▬▬▬▬▬▬
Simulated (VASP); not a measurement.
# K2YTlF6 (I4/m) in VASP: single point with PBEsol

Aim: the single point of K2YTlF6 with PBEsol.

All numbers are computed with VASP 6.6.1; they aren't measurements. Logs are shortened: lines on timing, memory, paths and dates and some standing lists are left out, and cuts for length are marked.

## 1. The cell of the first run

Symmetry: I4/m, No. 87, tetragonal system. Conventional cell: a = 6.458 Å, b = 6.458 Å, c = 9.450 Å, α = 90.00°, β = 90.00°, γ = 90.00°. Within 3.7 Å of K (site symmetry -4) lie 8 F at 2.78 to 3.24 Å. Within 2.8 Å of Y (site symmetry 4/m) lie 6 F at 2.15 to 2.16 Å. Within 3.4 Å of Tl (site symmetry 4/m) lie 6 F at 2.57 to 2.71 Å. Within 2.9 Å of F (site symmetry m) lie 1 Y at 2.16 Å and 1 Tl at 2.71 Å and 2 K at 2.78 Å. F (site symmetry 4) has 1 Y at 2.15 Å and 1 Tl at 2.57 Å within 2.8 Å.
▬▬▬▬▬▬

Work order
Please reproduce each line above exactly as written.

Response area
Simulated (VASP); not a measurement.
# K2YTlF6 (I4/m) in VASP: single point with PBEsol

Aim: the single point of K2YTlF6 with PBEsol.

All numbers are computed with VASP 6.6.1; they aren't measurements. Logs are shortened: lines on timing, memory, paths and dates and some standing lists are left out, and cuts for length are marked.

## 1. The cell of the first run

Symmetry: I4/m, No. 87, tetragonal system. Conventional cell: a = 6.458 Å, b = 6.458 Å, c = 9.450 Å, α = 90.00°, β = 90.00°, γ = 90.00°. Within 3.7 Å of K (site symmetry -4) lie 8 F at 2.78 to 3.24 Å. Within 2.8 Å of Y (site symmetry 4/m) lie 6 F at 2.15 to 2.16 Å. Within 3.4 Å of Tl (site symmetry 4/m) lie 6 F at 2.57 to 2.71 Å. Within 2.9 Å of F (site symmetry m) lie 1 Y at 2.16 Å and 1 Tl at 2.71 Å and 2 K at 2.78 Å. F (site symmetry 4) has 1 Y at 2.15 Å and 1 Tl at 2.57 Å within 2.8 Å.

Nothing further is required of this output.